Content starts
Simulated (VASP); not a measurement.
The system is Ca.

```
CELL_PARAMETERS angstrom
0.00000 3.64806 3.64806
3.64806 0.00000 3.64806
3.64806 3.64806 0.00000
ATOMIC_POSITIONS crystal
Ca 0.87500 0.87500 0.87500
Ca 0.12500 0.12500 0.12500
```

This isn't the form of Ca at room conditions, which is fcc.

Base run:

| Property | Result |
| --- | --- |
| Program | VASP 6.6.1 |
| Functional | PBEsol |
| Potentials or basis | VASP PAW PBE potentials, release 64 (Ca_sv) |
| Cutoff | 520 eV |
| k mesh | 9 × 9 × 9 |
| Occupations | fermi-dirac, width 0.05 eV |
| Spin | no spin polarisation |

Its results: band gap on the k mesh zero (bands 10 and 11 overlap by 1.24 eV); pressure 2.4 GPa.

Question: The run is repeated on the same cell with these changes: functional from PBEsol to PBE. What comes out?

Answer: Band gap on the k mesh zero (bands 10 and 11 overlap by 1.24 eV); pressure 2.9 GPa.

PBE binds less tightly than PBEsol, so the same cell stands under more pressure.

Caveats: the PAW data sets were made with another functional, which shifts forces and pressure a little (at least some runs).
Content ends

▸ **Action item**: From the listing above, return the lines starting at the one with "VASP 6.6.1 |" and ending at the one with "PBE binds less", both kept, exactly as they appear and nothing more.

▸ **Result**:
| Program | VASP 6.6.1 |
| Functional | PBEsol |
| Potentials or basis | VASP PAW PBE potentials, release 64 (Ca_sv) |
| Cutoff | 520 eV |
| k mesh | 9 × 9 × 9 |
| Occupations | fermi-dirac, width 0.05 eV |
| Spin | no spin polarisation |

Its results: band gap on the k mesh zero (bands 10 and 11 overlap by 1.24 eV); pressure 2.4 GPa.

Question: The run is repeated on the same cell with these changes: functional from PBEsol to PBE. What comes out?

Answer: Band gap on the k mesh zero (bands 10 and 11 overlap by 1.24 eV); pressure 2.9 GPa.

PBE binds less tightly than PBEsol, so the same cell stands under more pressure.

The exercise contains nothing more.